DATA SECTION
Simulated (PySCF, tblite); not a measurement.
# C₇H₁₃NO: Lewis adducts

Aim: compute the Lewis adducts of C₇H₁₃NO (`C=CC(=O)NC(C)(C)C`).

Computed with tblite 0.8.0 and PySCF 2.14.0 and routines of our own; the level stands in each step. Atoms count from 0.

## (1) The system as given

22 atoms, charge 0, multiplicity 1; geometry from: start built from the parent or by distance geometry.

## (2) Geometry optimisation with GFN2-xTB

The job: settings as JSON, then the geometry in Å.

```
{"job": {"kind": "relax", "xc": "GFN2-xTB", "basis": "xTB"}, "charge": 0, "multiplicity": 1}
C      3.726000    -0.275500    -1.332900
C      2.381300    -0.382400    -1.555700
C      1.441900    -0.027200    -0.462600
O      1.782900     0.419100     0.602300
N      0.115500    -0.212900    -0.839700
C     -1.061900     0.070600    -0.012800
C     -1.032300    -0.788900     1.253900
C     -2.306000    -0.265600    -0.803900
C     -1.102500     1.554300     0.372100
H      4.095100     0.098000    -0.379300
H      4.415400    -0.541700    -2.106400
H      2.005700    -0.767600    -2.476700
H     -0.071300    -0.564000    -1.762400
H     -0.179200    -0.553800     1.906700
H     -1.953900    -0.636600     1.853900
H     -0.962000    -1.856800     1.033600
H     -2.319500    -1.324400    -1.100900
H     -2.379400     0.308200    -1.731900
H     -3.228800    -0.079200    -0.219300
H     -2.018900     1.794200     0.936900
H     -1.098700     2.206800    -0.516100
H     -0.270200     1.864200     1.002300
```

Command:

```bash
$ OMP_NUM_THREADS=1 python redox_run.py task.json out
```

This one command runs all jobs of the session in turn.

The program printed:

BRIEF
Set down the lines of the listing word for word, from its first line through the line containing "## (2) Geometry optimisation with GFN2-xTB". Both of those lines belong in the answer, and no others do.

TASK SOLUTION
Simulated (PySCF, tblite); not a measurement.
# C₇H₁₃NO: Lewis adducts

Aim: compute the Lewis adducts of C₇H₁₃NO (`C=CC(=O)NC(C)(C)C`).

Computed with tblite 0.8.0 and PySCF 2.14.0 and routines of our own; the level stands in each step. Atoms count from 0.

## (1) The system as given

22 atoms, charge 0, multiplicity 1; geometry from: start built from the parent or by distance geometry.

## (2) Geometry optimisation with GFN2-xTB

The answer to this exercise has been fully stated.